ENTRIES PROVIDED —
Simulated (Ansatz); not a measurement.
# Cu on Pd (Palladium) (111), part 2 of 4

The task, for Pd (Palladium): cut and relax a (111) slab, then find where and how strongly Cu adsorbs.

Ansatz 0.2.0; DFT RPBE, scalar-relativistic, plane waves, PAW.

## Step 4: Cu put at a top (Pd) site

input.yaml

ASSIGNED TASK — Your answer should be the full listing, copied exactly.

RESPONSE BOX —
Simulated (Ansatz); not a measurement.
# Cu on Pd (Palladium) (111), part 2 of 4

The task, for Pd (Palladium): cut and relax a (111) slab, then find where and how strongly Cu adsorbs.

Ansatz 0.2.0; DFT RPBE, scalar-relativistic, plane waves, PAW.

## Step 4: Cu put at a top (Pd) site

input.yaml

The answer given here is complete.